### [Extracted entries]
----------

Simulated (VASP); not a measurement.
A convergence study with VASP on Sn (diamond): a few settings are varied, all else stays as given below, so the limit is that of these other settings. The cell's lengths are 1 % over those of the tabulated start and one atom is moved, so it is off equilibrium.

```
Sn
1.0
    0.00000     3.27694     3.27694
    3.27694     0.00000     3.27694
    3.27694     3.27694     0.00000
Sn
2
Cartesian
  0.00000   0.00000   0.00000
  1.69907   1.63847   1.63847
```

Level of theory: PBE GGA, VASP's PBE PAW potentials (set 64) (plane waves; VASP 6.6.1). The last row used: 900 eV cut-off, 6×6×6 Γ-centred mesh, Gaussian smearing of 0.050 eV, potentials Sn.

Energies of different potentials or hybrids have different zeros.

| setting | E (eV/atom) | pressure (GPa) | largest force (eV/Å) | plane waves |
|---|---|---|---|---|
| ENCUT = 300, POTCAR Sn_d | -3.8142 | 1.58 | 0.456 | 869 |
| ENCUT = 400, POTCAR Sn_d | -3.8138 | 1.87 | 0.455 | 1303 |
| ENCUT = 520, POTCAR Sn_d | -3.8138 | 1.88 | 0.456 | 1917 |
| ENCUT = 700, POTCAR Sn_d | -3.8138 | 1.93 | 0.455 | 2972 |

----------

### [Work instruction]
All of the records above are to be returned exactly as they stand.

### [Exercise result]
Simulated (VASP); not a measurement.
A convergence study with VASP on Sn (diamond): a few settings are varied, all else stays as given below, so the limit is that of these other settings. The cell's lengths are 1 % over those of the tabulated start and one atom is moved, so it is off equilibrium.

```
Sn
1.0
    0.00000     3.27694     3.27694
    3.27694     0.00000     3.27694
    3.27694     3.27694     0.00000
Sn
2
Cartesian
  0.00000   0.00000   0.00000
  1.69907   1.63847   1.63847
```

Level of theory: PBE GGA, VASP's PBE PAW potentials (set 64) (plane waves; VASP 6.6.1). The last row used: 900 eV cut-off, 6×6×6 Γ-centred mesh, Gaussian smearing of 0.050 eV, potentials Sn.

Energies of different potentials or hybrids have different zeros.

| setting | E (eV/atom) | pressure (GPa) | largest force (eV/Å) | plane waves |
|---|---|---|---|---|
| ENCUT = 300, POTCAR Sn_d | -3.8142 | 1.58 | 0.456 | 869 |
| ENCUT = 400, POTCAR Sn_d | -3.8138 | 1.87 | 0.455 | 1303 |
| ENCUT = 520, POTCAR Sn_d | -3.8138 | 1.88 | 0.456 | 1917 |
| ENCUT = 700, POTCAR Sn_d | -3.8138 | 1.93 | 0.455 | 2972 |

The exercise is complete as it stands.